(Listed records Opens)

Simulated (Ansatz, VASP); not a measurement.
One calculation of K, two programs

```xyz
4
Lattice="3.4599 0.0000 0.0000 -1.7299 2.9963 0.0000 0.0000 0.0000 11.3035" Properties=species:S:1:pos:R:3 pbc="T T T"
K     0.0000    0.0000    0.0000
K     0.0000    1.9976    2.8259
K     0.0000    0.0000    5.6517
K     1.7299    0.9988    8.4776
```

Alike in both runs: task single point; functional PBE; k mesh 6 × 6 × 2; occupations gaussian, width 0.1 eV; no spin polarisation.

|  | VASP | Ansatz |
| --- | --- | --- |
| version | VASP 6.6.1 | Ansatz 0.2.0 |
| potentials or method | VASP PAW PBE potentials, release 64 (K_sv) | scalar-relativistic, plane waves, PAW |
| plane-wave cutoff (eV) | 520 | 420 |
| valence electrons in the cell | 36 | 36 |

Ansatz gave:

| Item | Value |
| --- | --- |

(Listed records Closes)

#### Work task:
Write the records out once more. Change nothing.

#### Response:
Simulated (Ansatz, VASP); not a measurement.
One calculation of K, two programs

```xyz
4
Lattice="3.4599 0.0000 0.0000 -1.7299 2.9963 0.0000 0.0000 0.0000 11.3035" Properties=species:S:1:pos:R:3 pbc="T T T"
K     0.0000    0.0000    0.0000
K     0.0000    1.9976    2.8259
K     0.0000    0.0000    5.6517
K     1.7299    0.9988    8.4776
```

Alike in both runs: task single point; functional PBE; k mesh 6 × 6 × 2; occupations gaussian, width 0.1 eV; no spin polarisation.

|  | VASP | Ansatz |
| --- | --- | --- |
| version | VASP 6.6.1 | Ansatz 0.2.0 |
| potentials or method | VASP PAW PBE potentials, release 64 (K_sv) | scalar-relativistic, plane waves, PAW |
| plane-wave cutoff (eV) | 520 | 420 |
| valence electrons in the cell | 36 | 36 |

Ansatz gave:

| Item | Value |
| --- | --- |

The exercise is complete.